*** Block opens ***

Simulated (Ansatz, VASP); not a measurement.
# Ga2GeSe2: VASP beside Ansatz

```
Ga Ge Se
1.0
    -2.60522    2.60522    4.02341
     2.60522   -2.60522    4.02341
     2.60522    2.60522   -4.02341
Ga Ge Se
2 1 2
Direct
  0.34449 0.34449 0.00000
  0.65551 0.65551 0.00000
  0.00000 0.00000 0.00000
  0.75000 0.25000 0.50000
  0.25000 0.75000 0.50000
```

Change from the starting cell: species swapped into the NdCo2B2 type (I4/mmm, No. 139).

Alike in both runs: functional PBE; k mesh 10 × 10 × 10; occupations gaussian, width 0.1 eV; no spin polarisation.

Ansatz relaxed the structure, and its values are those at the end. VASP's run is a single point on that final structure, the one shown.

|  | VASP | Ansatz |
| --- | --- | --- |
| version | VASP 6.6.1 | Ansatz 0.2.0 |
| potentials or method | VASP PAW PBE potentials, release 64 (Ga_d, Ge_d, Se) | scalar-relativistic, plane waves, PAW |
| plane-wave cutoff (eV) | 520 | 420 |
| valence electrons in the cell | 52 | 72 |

*** Block closes ***

REQUIRED ACTION:
Repeat the lines from the first one in the records through the line containing "Change from the", exactly as written, and nothing else.

RESPONSE:
Simulated (Ansatz, VASP); not a measurement.
# Ga2GeSe2: VASP beside Ansatz

```
Ga Ge Se
1.0
    -2.60522    2.60522    4.02341
     2.60522   -2.60522    4.02341
     2.60522    2.60522   -4.02341
Ga Ge Se
2 1 2
Direct
  0.34449 0.34449 0.00000
  0.65551 0.65551 0.00000
  0.00000 0.00000 0.00000
  0.75000 0.25000 0.50000
  0.25000 0.75000 0.50000
```

Change from the starting cell: species swapped into the NdCo2B2 type (I4/mmm, No. 139).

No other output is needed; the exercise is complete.